**MATERIAL SUPPLIED**
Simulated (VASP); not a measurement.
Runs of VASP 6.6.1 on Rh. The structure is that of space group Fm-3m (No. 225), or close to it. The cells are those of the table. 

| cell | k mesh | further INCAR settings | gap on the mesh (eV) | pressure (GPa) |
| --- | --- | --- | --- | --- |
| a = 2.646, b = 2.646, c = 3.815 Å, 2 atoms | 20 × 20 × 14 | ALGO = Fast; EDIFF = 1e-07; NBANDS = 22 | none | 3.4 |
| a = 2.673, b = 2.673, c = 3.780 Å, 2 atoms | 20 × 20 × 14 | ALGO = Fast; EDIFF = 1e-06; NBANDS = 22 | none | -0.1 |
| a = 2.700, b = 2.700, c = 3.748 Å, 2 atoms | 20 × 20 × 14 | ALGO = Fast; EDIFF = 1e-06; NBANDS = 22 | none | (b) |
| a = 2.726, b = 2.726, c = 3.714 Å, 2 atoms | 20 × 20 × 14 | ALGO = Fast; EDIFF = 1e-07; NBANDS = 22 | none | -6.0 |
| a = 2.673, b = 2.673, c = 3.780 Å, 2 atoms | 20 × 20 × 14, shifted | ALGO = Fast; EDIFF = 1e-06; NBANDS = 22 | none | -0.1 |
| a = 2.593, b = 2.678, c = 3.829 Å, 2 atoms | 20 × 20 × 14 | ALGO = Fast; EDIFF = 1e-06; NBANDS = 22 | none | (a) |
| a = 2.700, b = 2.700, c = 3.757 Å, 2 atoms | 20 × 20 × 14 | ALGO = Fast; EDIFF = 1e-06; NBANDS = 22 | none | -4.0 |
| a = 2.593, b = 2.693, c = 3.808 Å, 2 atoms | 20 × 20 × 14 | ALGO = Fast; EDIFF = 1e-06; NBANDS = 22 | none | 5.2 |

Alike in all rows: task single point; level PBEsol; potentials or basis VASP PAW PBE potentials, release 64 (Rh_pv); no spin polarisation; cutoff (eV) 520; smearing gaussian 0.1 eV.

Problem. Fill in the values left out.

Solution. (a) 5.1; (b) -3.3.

**REQUIRED ACTION**
The lines needed are the ones from the first line of the entries through the line that contains "pressure (GPa) |", given again without any change.

**ANSWER BOX**
Simulated (VASP); not a measurement.
Runs of VASP 6.6.1 on Rh. The structure is that of space group Fm-3m (No. 225), or close to it. The cells are those of the table. 

| cell | k mesh | further INCAR settings | gap on the mesh (eV) | pressure (GPa) |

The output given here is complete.